*ACTION ITEM*
Begin with the first line of the entries below and reproduce each line exactly, ending with the line that holds "Checking a run".

*PROVIDED RECORDS*
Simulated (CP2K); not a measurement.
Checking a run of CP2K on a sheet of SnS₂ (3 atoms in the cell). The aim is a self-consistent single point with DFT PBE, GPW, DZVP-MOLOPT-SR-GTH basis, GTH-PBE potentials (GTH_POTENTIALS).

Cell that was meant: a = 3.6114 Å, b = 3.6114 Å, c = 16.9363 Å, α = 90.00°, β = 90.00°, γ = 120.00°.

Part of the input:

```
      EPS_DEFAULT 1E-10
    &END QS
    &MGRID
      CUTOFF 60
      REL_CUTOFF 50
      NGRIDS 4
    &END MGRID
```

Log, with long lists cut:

*PROBLEM SOLUTION*
Simulated (CP2K); not a measurement.
Checking a run of CP2K on a sheet of SnS₂ (3 atoms in the cell). The aim is a self-consistent single point with DFT PBE, GPW, DZVP-MOLOPT-SR-GTH basis, GTH-PBE potentials (GTH_POTENTIALS).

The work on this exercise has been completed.